### Source material
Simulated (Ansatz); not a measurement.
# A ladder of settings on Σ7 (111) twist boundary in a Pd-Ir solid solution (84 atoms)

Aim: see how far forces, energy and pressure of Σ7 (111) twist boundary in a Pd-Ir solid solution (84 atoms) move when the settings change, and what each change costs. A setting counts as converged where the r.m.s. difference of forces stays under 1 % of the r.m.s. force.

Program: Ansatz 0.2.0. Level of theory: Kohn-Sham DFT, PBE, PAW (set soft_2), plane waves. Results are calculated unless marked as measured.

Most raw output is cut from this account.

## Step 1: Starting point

### Action item
The answer must be the full listing, returned exactly as given.

### Answer space
Simulated (Ansatz); not a measurement.
# A ladder of settings on Σ7 (111) twist boundary in a Pd-Ir solid solution (84 atoms)

Aim: see how far forces, energy and pressure of Σ7 (111) twist boundary in a Pd-Ir solid solution (84 atoms) move when the settings change, and what each change costs. A setting counts as converged where the r.m.s. difference of forces stays under 1 % of the r.m.s. force.

Program: Ansatz 0.2.0. Level of theory: Kohn-Sham DFT, PBE, PAW (set soft_2), plane waves. Results are calculated unless marked as measured.

Most raw output is cut from this account.

## Step 1: Starting point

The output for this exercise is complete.